### ASSIGNED TASK
Once you have reviewed the listing below, restate it word for word.

━━━━━━━━

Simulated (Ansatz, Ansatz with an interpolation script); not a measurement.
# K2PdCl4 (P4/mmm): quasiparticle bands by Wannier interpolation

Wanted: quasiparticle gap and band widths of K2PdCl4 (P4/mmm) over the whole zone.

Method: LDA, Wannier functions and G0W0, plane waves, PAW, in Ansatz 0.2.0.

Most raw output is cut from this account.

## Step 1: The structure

━━━━━━━━

### TASK ANSWER
Simulated (Ansatz, Ansatz with an interpolation script); not a measurement.
# K2PdCl4 (P4/mmm): quasiparticle bands by Wannier interpolation

Wanted: quasiparticle gap and band widths of K2PdCl4 (P4/mmm) over the whole zone.

Method: LDA, Wannier functions and G0W0, plane waves, PAW, in Ansatz 0.2.0.

Most raw output is cut from this account.

## Step 1: The structure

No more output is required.